_WORK ITEM_
Please print each of the entries below exactly.

_RECORD EXTRACTS_
============

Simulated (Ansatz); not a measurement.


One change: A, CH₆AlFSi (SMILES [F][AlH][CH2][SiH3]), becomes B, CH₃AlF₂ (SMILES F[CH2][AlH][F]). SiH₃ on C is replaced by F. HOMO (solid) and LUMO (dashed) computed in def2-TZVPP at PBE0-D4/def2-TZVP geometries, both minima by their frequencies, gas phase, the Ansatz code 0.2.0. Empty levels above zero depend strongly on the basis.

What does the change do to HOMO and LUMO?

============

_RESPONSE BOX_
Simulated (Ansatz); not a measurement.


One change: A, CH₆AlFSi (SMILES [F][AlH][CH2][SiH3]), becomes B, CH₃AlF₂ (SMILES F[CH2][AlH][F]). SiH₃ on C is replaced by F. HOMO (solid) and LUMO (dashed) computed in def2-TZVPP at PBE0-D4/def2-TZVP geometries, both minima by their frequencies, gas phase, the Ansatz code 0.2.0. Empty levels above zero depend strongly on the basis.

What does the change do to HOMO and LUMO?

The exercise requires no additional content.